As the answer, set down the lines below from the one containing "- Energy extrapolated" through the one containing "- Spin: spinor", exactly and inclusively, and no others.

RECORDED DATA below:
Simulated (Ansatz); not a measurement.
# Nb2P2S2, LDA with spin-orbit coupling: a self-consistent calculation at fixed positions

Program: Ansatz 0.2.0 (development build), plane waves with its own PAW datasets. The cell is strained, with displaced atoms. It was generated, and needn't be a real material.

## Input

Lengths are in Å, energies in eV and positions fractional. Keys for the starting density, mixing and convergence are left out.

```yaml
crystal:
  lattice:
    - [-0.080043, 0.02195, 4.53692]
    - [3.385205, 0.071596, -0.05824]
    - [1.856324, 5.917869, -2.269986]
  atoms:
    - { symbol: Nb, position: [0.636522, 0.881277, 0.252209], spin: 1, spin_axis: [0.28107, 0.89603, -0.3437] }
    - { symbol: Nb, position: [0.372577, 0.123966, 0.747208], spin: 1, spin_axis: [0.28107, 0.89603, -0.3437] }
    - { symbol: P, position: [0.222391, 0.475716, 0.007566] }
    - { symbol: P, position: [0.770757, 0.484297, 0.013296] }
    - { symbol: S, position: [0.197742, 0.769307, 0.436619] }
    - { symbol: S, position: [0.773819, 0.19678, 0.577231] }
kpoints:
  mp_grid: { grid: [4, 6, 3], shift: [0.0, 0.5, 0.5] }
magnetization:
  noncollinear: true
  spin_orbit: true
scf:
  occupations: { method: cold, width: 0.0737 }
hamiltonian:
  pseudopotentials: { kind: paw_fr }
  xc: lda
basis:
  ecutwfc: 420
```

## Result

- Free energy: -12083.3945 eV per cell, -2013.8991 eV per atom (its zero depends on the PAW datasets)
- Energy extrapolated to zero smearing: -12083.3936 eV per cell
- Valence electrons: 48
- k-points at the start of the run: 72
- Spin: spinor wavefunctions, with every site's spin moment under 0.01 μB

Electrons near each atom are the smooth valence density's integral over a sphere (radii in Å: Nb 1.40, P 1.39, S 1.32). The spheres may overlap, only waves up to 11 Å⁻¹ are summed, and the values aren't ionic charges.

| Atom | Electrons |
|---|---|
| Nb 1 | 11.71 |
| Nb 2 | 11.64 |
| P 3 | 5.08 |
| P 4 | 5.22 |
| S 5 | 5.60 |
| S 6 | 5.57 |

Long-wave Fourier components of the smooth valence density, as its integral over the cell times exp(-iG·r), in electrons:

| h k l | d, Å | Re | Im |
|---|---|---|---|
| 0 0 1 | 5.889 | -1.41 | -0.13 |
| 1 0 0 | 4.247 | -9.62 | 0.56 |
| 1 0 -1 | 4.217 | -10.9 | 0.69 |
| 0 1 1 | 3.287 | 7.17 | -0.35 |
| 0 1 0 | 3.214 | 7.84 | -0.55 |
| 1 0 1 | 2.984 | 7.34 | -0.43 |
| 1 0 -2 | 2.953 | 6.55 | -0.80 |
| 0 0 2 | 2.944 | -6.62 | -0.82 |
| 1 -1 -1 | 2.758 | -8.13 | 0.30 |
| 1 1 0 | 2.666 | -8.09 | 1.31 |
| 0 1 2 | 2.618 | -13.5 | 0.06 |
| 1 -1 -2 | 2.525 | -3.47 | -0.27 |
End of RECORDED DATA.

▶ _PROBLEM SOLUTION_
- Energy extrapolated to zero smearing: -12083.3936 eV per cell
- Valence electrons: 48
- k-points at the start of the run: 72
- Spin: spinor wavefunctions, with every site's spin moment under 0.01 μB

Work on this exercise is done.